• [Work order] Transcribe only part of the material below: the lines from the one containing "2 | 11.58 |" through the one containing "10.6 | -4.82 |", inclusive, exactly as written.

• [Input data]
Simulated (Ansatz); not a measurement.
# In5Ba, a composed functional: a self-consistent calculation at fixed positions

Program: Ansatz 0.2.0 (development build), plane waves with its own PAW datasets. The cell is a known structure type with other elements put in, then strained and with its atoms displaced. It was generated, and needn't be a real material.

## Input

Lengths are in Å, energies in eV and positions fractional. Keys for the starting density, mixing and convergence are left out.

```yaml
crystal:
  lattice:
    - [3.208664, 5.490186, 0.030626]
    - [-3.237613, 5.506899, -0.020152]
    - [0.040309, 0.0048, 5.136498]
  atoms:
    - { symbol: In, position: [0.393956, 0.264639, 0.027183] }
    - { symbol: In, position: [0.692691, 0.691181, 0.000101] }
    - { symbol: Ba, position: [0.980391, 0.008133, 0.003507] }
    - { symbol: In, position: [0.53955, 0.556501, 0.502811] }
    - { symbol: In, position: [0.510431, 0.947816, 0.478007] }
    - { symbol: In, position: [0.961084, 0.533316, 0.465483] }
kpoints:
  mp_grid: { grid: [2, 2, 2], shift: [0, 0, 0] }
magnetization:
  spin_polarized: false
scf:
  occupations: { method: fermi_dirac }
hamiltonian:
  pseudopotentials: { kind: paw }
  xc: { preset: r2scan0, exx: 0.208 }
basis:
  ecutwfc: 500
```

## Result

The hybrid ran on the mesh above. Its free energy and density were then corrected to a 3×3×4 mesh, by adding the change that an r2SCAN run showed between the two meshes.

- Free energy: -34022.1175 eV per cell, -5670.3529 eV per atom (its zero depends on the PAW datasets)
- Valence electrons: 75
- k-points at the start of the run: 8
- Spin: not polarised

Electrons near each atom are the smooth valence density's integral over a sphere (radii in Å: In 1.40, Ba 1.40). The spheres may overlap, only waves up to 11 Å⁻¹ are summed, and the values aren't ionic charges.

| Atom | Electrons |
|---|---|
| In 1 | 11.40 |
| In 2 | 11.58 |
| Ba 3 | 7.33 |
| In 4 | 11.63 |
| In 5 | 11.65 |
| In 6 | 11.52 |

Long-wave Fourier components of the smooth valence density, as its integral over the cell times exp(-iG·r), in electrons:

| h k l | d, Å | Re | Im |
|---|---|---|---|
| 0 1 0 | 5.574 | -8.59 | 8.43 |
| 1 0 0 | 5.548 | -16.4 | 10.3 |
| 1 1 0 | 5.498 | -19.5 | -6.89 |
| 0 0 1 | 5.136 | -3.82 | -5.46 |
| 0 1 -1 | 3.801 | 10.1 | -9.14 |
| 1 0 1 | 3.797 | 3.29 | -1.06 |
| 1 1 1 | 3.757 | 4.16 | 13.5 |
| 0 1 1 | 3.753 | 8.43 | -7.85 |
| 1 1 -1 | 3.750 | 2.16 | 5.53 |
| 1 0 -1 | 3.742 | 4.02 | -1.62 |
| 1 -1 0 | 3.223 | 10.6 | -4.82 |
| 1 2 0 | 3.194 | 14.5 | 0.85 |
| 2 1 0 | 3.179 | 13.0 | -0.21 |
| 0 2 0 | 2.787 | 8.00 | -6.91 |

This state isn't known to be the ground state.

• [Task output]
| In 2 | 11.58 |
| Ba 3 | 7.33 |
| In 4 | 11.63 |
| In 5 | 11.65 |
| In 6 | 11.52 |

Long-wave Fourier components of the smooth valence density, as its integral over the cell times exp(-iG·r), in electrons:

| h k l | d, Å | Re | Im |
|---|---|---|---|
| 0 1 0 | 5.574 | -8.59 | 8.43 |
| 1 0 0 | 5.548 | -16.4 | 10.3 |
| 1 1 0 | 5.498 | -19.5 | -6.89 |
| 0 0 1 | 5.136 | -3.82 | -5.46 |
| 0 1 -1 | 3.801 | 10.1 | -9.14 |
| 1 0 1 | 3.797 | 3.29 | -1.06 |
| 1 1 1 | 3.757 | 4.16 | 13.5 |
| 0 1 1 | 3.753 | 8.43 | -7.85 |
| 1 1 -1 | 3.750 | 2.16 | 5.53 |
| 1 0 -1 | 3.742 | 4.02 | -1.62 |
| 1 -1 0 | 3.223 | 10.6 | -4.82 |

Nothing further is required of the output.